◆ **WORK REQUEST**
Output must match the data below exactly from its first line through the line that contains "(θ (°), log₁₀", with no other line.

------------------------------
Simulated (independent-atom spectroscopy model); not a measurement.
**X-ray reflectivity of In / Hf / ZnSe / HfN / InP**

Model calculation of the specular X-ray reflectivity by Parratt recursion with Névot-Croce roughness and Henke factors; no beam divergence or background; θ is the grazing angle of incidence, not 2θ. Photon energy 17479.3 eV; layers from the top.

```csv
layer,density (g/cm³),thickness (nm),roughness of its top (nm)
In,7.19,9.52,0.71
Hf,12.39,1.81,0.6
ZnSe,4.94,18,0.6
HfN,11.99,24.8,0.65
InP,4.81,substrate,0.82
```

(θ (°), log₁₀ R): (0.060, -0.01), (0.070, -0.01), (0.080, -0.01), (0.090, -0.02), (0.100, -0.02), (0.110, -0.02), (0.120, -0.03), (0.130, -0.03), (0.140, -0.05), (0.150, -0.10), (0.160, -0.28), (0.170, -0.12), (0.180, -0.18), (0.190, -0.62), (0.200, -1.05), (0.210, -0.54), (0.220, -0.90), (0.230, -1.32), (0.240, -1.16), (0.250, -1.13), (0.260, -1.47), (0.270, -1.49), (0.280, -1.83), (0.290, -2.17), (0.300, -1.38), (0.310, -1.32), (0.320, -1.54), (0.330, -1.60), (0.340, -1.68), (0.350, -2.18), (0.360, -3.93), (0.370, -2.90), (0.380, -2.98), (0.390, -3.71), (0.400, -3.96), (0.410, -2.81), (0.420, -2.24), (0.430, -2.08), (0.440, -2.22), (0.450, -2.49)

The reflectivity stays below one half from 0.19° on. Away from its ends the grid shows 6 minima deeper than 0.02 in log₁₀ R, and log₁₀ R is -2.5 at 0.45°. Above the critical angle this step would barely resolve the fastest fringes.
------------------------------

◆ **ANSWER AREA**
Simulated (independent-atom spectroscopy model); not a measurement.
**X-ray reflectivity of In / Hf / ZnSe / HfN / InP**

Model calculation of the specular X-ray reflectivity by Parratt recursion with Névot-Croce roughness and Henke factors; no beam divergence or background; θ is the grazing angle of incidence, not 2θ. Photon energy 17479.3 eV; layers from the top.

```csv
layer,density (g/cm³),thickness (nm),roughness of its top (nm)
In,7.19,9.52,0.71
Hf,12.39,1.81,0.6
ZnSe,4.94,18,0.6
HfN,11.99,24.8,0.65
InP,4.81,substrate,0.82
```

(θ (°), log₁₀ R): (0.060, -0.01), (0.070, -0.01), (0.080, -0.01), (0.090, -0.02), (0.100, -0.02), (0.110, -0.02), (0.120, -0.03), (0.130, -0.03), (0.140, -0.05), (0.150, -0.10), (0.160, -0.28), (0.170, -0.12), (0.180, -0.18), (0.190, -0.62), (0.200, -1.05), (0.210, -0.54), (0.220, -0.90), (0.230, -1.32), (0.240, -1.16), (0.250, -1.13), (0.260, -1.47), (0.270, -1.49), (0.280, -1.83), (0.290, -2.17), (0.300, -1.38), (0.310, -1.32), (0.320, -1.54), (0.330, -1.60), (0.340, -1.68), (0.350, -2.18), (0.360, -3.93), (0.370, -2.90), (0.380, -2.98), (0.390, -3.71), (0.400, -3.96), (0.410, -2.81), (0.420, -2.24), (0.430, -2.08), (0.440, -2.22), (0.450, -2.49)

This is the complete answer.